**Material shown**
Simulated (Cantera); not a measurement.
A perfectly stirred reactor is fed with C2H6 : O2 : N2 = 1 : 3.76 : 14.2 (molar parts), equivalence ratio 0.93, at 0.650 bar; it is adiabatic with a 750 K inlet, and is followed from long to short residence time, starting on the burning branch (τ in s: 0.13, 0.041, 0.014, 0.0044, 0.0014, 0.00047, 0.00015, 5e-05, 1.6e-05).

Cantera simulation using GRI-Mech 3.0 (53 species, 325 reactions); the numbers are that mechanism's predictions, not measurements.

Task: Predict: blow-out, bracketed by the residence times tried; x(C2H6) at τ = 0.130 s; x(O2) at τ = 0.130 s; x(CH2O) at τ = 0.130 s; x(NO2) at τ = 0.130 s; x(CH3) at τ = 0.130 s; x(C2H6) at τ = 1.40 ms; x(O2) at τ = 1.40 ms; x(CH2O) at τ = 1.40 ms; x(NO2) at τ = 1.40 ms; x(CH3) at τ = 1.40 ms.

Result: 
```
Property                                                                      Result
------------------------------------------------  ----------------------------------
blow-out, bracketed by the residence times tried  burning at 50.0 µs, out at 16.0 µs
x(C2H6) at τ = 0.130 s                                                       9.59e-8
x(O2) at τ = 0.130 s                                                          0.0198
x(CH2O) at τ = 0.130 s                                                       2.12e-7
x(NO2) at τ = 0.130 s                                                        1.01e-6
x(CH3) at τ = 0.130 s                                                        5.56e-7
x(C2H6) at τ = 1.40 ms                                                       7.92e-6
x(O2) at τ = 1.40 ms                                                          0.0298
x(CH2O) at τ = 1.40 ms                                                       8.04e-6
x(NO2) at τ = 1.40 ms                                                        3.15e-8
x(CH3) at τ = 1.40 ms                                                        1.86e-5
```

**Work item**
Please print exactly what appears from the first line of the data through the line with "Cantera simulation using", including both of those lines and nothing past them.

**Exercise response**
Simulated (Cantera); not a measurement.
A perfectly stirred reactor is fed with C2H6 : O2 : N2 = 1 : 3.76 : 14.2 (molar parts), equivalence ratio 0.93, at 0.650 bar; it is adiabatic with a 750 K inlet, and is followed from long to short residence time, starting on the burning branch (τ in s: 0.13, 0.041, 0.014, 0.0044, 0.0014, 0.00047, 0.00015, 5e-05, 1.6e-05).

Cantera simulation using GRI-Mech 3.0 (53 species, 325 reactions); the numbers are that mechanism's predictions, not measurements.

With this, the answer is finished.